BRIEF:
Every line from the one containing "## Lattice of" to the one containing "Before any relaxation, the" in the records below, both included, must be set down exactly, and no other line.

PROVIDED MATERIAL:
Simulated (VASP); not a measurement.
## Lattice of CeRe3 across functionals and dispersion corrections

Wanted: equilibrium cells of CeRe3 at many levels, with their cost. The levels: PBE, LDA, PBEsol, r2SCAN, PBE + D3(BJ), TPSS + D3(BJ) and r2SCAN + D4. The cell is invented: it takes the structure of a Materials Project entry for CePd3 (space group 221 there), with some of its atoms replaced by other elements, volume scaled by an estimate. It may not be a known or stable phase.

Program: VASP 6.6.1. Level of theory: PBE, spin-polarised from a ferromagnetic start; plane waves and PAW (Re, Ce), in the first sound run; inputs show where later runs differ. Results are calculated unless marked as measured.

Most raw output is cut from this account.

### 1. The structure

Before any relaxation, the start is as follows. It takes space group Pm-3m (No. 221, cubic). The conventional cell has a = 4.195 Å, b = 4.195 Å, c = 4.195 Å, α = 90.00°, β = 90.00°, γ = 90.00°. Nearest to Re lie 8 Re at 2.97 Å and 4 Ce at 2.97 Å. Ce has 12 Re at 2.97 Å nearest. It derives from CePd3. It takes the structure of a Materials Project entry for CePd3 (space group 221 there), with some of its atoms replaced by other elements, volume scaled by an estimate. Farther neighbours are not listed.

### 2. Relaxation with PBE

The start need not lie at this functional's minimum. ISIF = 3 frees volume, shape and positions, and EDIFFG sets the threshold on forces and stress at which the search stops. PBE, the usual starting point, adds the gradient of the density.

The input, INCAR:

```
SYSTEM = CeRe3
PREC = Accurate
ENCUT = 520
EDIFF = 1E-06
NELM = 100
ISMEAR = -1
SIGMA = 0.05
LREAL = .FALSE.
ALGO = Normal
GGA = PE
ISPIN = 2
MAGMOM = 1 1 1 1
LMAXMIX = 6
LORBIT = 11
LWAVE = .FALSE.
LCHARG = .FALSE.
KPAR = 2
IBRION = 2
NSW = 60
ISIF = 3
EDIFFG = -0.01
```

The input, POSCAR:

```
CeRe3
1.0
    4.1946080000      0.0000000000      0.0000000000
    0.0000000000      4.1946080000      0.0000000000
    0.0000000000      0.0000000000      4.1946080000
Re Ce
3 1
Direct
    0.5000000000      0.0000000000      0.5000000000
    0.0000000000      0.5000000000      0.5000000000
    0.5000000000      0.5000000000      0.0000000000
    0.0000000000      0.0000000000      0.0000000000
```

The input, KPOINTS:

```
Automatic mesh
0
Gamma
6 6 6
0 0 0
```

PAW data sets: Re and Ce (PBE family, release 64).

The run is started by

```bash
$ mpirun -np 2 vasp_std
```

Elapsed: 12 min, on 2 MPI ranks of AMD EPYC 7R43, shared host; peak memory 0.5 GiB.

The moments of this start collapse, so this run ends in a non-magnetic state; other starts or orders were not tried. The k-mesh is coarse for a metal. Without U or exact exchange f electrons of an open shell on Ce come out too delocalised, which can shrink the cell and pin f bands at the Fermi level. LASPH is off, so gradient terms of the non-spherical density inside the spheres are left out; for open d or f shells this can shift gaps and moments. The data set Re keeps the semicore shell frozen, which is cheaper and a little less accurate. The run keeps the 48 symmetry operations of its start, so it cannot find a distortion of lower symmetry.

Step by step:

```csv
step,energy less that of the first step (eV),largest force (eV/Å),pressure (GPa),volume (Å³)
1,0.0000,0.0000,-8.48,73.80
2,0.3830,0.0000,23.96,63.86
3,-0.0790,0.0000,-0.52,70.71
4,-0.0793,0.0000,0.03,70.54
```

ANSWER SECTION:
## Lattice of CeRe3 across functionals and dispersion corrections

Wanted: equilibrium cells of CeRe3 at many levels, with their cost. The levels: PBE, LDA, PBEsol, r2SCAN, PBE + D3(BJ), TPSS + D3(BJ) and r2SCAN + D4. The cell is invented: it takes the structure of a Materials Project entry for CePd3 (space group 221 there), with some of its atoms replaced by other elements, volume scaled by an estimate. It may not be a known or stable phase.

Program: VASP 6.6.1. Level of theory: PBE, spin-polarised from a ferromagnetic start; plane waves and PAW (Re, Ce), in the first sound run; inputs show where later runs differ. Results are calculated unless marked as measured.

Most raw output is cut from this account.

### 1. The structure

Before any relaxation, the start is as follows. It takes space group Pm-3m (No. 221, cubic). The conventional cell has a = 4.195 Å, b = 4.195 Å, c = 4.195 Å, α = 90.00°, β = 90.00°, γ = 90.00°. Nearest to Re lie 8 Re at 2.97 Å and 4 Ce at 2.97 Å. Ce has 12 Re at 2.97 Å nearest. It derives from CePd3. It takes the structure of a Materials Project entry for CePd3 (space group 221 there), with some of its atoms replaced by other elements, volume scaled by an estimate. Farther neighbours are not listed.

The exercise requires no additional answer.